* PROVIDED MATERIAL
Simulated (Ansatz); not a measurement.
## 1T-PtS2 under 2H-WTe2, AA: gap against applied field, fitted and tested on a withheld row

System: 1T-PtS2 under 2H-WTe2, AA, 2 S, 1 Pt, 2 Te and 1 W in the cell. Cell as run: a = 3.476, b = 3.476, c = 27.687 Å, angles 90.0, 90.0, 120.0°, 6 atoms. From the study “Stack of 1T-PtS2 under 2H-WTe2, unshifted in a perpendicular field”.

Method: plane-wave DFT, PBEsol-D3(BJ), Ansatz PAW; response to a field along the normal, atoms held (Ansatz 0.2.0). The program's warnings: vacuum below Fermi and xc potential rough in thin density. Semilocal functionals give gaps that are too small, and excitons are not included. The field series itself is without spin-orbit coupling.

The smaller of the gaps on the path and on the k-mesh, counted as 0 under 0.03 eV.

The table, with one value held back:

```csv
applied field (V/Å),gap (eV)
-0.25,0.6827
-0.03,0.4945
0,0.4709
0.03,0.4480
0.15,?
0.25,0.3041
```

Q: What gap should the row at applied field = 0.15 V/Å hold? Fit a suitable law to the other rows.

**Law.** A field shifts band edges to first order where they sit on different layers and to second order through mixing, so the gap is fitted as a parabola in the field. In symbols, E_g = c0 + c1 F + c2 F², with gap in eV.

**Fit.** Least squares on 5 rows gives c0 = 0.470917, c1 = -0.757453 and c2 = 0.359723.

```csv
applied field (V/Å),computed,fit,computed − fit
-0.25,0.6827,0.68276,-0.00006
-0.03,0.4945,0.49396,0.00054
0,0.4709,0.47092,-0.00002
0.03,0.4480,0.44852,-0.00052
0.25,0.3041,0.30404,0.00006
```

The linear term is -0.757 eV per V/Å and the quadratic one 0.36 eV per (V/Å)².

* REQUIRED ACTION
Reproduce, please, the lines of the material from its first line down to the line containing "Q: What gap", keeping both ends and nothing beyond them.

* EXERCISE OUTPUT
Simulated (Ansatz); not a measurement.
## 1T-PtS2 under 2H-WTe2, AA: gap against applied field, fitted and tested on a withheld row

System: 1T-PtS2 under 2H-WTe2, AA, 2 S, 1 Pt, 2 Te and 1 W in the cell. Cell as run: a = 3.476, b = 3.476, c = 27.687 Å, angles 90.0, 90.0, 120.0°, 6 atoms. From the study “Stack of 1T-PtS2 under 2H-WTe2, unshifted in a perpendicular field”.

Method: plane-wave DFT, PBEsol-D3(BJ), Ansatz PAW; response to a field along the normal, atoms held (Ansatz 0.2.0). The program's warnings: vacuum below Fermi and xc potential rough in thin density. Semilocal functionals give gaps that are too small, and excitons are not included. The field series itself is without spin-orbit coupling.

The smaller of the gaps on the path and on the k-mesh, counted as 0 under 0.03 eV.

The table, with one value held back:

```csv
applied field (V/Å),gap (eV)
-0.25,0.6827
-0.03,0.4945
0,0.4709
0.03,0.4480
0.15,?
0.25,0.3041
```

Q: What gap should the row at applied field = 0.15 V/Å hold? Fit a suitable law to the other rows.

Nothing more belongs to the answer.